__Required action__
Line by line, transcribe the listing below exactly.

[Records provided]

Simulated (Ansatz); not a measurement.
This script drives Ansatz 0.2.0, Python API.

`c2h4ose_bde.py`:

[/Records provided]

__Solution__
Simulated (Ansatz); not a measurement.
This script drives Ansatz 0.2.0, Python API.

`c2h4ose_bde.py`:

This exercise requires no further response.